§ **WORK TASK**: Reproduce only the stretch of entries below that begins at the first line and ends at the line holding "Q: How do the".

─── THE DATA

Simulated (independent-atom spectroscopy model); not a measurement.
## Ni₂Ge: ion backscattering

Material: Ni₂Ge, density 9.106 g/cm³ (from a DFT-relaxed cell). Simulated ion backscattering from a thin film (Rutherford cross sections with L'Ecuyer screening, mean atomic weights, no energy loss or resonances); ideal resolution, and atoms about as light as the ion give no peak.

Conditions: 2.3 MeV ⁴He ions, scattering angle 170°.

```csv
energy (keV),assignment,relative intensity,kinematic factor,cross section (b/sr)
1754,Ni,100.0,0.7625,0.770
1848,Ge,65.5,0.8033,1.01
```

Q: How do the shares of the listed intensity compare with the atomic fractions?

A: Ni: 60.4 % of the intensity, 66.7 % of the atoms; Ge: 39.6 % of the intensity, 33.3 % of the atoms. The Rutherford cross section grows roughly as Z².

──────

§ **EXERCISE OUTPUT**:
Simulated (independent-atom spectroscopy model); not a measurement.
## Ni₂Ge: ion backscattering

Material: Ni₂Ge, density 9.106 g/cm³ (from a DFT-relaxed cell). Simulated ion backscattering from a thin film (Rutherford cross sections with L'Ecuyer screening, mean atomic weights, no energy loss or resonances); ideal resolution, and atoms about as light as the ion give no peak.

Conditions: 2.3 MeV ⁴He ions, scattering angle 170°.

```csv
energy (keV),assignment,relative intensity,kinematic factor,cross section (b/sr)
1754,Ni,100.0,0.7625,0.770
1848,Ge,65.5,0.8033,1.01
```

Q: How do the shares of the listed intensity compare with the atomic fractions?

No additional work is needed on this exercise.